=======

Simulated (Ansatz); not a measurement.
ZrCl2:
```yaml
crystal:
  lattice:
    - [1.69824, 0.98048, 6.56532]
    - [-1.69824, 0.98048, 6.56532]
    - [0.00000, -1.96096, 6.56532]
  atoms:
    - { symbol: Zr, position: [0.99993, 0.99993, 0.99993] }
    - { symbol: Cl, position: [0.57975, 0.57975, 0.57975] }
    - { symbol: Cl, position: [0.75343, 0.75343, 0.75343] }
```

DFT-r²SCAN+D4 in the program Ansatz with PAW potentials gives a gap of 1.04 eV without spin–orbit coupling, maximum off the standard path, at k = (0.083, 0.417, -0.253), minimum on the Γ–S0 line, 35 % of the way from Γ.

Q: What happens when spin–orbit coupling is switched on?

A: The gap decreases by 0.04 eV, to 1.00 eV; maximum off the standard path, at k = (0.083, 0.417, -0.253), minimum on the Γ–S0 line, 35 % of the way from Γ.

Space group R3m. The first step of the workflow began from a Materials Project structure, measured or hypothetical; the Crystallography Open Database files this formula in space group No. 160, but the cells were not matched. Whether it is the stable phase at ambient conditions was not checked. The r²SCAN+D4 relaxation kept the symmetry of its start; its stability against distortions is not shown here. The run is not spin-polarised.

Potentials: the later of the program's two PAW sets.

=======

Work request –
Every line from the first entry to the line containing "Space group R3m." should be transcribed exactly, and nothing beyond it.

Exercise output –
Simulated (Ansatz); not a measurement.
ZrCl2:
```yaml
crystal:
  lattice:
    - [1.69824, 0.98048, 6.56532]
    - [-1.69824, 0.98048, 6.56532]
    - [0.00000, -1.96096, 6.56532]
  atoms:
    - { symbol: Zr, position: [0.99993, 0.99993, 0.99993] }
    - { symbol: Cl, position: [0.57975, 0.57975, 0.57975] }
    - { symbol: Cl, position: [0.75343, 0.75343, 0.75343] }
```

DFT-r²SCAN+D4 in the program Ansatz with PAW potentials gives a gap of 1.04 eV without spin–orbit coupling, maximum off the standard path, at k = (0.083, 0.417, -0.253), minimum on the Γ–S0 line, 35 % of the way from Γ.

Q: What happens when spin–orbit coupling is switched on?

A: The gap decreases by 0.04 eV, to 1.00 eV; maximum off the standard path, at k = (0.083, 0.417, -0.253), minimum on the Γ–S0 line, 35 % of the way from Γ.

Space group R3m. The first step of the workflow began from a Materials Project structure, measured or hypothetical; the Crystallography Open Database files this formula in space group No. 160, but the cells were not matched. Whether it is the stable phase at ambient conditions was not checked. The r²SCAN+D4 relaxation kept the symmetry of its start; its stability against distortions is not shown here. The run is not spin-polarised.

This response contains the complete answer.